_Required action:_
Print the records below word for word, beginning with the first line and ending once the line containing "All values below" is printed.

_Material supplied:_
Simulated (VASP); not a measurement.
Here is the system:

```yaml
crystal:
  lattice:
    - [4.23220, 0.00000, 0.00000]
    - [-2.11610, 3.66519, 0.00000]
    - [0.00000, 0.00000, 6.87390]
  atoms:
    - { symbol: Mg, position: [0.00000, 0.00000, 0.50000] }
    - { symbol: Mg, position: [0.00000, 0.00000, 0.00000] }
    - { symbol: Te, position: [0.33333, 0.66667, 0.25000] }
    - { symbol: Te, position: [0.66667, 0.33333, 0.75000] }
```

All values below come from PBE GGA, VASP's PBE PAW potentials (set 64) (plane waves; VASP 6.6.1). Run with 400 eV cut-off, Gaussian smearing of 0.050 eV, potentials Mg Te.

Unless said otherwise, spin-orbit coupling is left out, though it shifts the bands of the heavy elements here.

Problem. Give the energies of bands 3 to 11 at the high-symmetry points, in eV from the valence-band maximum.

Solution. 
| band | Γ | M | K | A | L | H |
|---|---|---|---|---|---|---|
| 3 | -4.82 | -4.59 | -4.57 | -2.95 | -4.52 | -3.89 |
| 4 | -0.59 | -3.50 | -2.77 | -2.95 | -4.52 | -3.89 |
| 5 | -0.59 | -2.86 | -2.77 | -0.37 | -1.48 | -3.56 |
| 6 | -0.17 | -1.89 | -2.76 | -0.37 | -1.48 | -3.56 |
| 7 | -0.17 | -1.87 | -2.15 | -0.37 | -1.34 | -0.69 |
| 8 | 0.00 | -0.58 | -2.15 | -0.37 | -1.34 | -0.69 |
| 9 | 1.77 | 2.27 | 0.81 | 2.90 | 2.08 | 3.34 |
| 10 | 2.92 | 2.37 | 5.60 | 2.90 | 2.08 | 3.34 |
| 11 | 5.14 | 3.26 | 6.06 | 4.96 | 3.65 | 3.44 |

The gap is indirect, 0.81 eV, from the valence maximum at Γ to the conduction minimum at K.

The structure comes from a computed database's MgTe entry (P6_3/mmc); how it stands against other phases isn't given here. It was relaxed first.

_Answer section:_
Simulated (VASP); not a measurement.
Here is the system:

```yaml
crystal:
  lattice:
    - [4.23220, 0.00000, 0.00000]
    - [-2.11610, 3.66519, 0.00000]
    - [0.00000, 0.00000, 6.87390]
  atoms:
    - { symbol: Mg, position: [0.00000, 0.00000, 0.50000] }
    - { symbol: Mg, position: [0.00000, 0.00000, 0.00000] }
    - { symbol: Te, position: [0.33333, 0.66667, 0.25000] }
    - { symbol: Te, position: [0.66667, 0.33333, 0.75000] }
```

All values below come from PBE GGA, VASP's PBE PAW potentials (set 64) (plane waves; VASP 6.6.1). Run with 400 eV cut-off, Gaussian smearing of 0.050 eV, potentials Mg Te.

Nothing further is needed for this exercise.